#### [INPUT DATA]
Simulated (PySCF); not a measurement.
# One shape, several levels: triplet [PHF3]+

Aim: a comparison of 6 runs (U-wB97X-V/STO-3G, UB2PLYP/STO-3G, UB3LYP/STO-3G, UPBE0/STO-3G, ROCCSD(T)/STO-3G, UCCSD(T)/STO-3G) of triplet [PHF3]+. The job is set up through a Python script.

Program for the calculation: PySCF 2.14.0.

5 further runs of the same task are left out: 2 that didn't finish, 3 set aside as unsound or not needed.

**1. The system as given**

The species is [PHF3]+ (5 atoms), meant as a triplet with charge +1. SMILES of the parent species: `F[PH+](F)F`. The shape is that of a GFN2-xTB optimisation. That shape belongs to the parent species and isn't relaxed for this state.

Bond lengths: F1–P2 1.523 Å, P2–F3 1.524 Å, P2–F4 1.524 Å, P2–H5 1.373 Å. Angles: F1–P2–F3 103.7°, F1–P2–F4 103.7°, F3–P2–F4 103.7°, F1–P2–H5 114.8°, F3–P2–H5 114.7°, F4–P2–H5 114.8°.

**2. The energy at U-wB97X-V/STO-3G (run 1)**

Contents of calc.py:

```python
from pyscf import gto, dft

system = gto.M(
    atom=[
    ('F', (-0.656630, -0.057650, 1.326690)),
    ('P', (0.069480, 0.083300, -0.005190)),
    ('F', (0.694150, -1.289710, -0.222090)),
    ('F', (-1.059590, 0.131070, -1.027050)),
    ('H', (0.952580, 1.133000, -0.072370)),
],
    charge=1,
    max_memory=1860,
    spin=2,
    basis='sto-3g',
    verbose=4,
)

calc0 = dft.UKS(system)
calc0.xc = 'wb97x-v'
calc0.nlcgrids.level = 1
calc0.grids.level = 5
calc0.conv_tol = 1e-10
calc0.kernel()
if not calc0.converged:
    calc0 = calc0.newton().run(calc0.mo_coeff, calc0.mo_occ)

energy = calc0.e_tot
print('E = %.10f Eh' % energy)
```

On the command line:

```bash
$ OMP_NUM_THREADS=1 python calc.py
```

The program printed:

#### [WORK REQUEST]
In the entries above, the lines from the one bearing "Aim: a comparison" up to and including the one bearing "system as given**" should be transcribed exactly; no other line is wanted.

#### [TASK RESPONSE]
Aim: a comparison of 6 runs (U-wB97X-V/STO-3G, UB2PLYP/STO-3G, UB3LYP/STO-3G, UPBE0/STO-3G, ROCCSD(T)/STO-3G, UCCSD(T)/STO-3G) of triplet [PHF3]+. The job is set up through a Python script.

Program for the calculation: PySCF 2.14.0.

5 further runs of the same task are left out: 2 that didn't finish, 3 set aside as unsound or not needed.

**1. The system as given**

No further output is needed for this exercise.